### [WORK INSTRUCTION]
Nothing but an exact copy of the data should be given.

### [INFORMATION SHOWN]
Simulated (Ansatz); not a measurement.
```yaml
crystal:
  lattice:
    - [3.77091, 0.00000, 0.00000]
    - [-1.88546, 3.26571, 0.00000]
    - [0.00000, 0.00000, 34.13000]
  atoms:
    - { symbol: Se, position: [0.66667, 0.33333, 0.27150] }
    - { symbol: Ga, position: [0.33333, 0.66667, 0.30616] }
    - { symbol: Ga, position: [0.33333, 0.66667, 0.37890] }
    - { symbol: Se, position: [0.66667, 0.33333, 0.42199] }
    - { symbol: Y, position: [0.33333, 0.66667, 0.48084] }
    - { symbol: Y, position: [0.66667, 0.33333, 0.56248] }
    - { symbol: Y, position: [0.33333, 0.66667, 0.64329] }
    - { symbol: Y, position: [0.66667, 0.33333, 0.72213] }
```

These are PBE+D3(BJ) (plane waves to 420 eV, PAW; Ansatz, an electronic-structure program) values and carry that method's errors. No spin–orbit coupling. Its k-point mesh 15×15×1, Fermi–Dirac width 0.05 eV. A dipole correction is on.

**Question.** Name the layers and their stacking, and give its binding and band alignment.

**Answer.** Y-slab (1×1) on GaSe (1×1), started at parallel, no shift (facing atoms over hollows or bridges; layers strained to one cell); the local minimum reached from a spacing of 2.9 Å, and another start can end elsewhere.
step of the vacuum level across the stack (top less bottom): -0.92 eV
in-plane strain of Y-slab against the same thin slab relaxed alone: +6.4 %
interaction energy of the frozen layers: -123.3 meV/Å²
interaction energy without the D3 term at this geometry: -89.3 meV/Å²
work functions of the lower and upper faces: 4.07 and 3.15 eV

### [EXERCISE RESPONSE]
Simulated (Ansatz); not a measurement.
```yaml
crystal:
  lattice:
    - [3.77091, 0.00000, 0.00000]
    - [-1.88546, 3.26571, 0.00000]
    - [0.00000, 0.00000, 34.13000]
  atoms:
    - { symbol: Se, position: [0.66667, 0.33333, 0.27150] }
    - { symbol: Ga, position: [0.33333, 0.66667, 0.30616] }
    - { symbol: Ga, position: [0.33333, 0.66667, 0.37890] }
    - { symbol: Se, position: [0.66667, 0.33333, 0.42199] }
    - { symbol: Y, position: [0.33333, 0.66667, 0.48084] }
    - { symbol: Y, position: [0.66667, 0.33333, 0.56248] }
    - { symbol: Y, position: [0.33333, 0.66667, 0.64329] }
    - { symbol: Y, position: [0.66667, 0.33333, 0.72213] }
```

These are PBE+D3(BJ) (plane waves to 420 eV, PAW; Ansatz, an electronic-structure program) values and carry that method's errors. No spin–orbit coupling. Its k-point mesh 15×15×1, Fermi–Dirac width 0.05 eV. A dipole correction is on.

**Question.** Name the layers and their stacking, and give its binding and band alignment.

**Answer.** Y-slab (1×1) on GaSe (1×1), started at parallel, no shift (facing atoms over hollows or bridges; layers strained to one cell); the local minimum reached from a spacing of 2.9 Å, and another start can end elsewhere.
step of the vacuum level across the stack (top less bottom): -0.92 eV
in-plane strain of Y-slab against the same thin slab relaxed alone: +6.4 %
interaction energy of the frozen layers: -123.3 meV/Å²
interaction energy without the D3 term at this geometry: -89.3 meV/Å²
work functions of the lower and upper faces: 4.07 and 3.15 eV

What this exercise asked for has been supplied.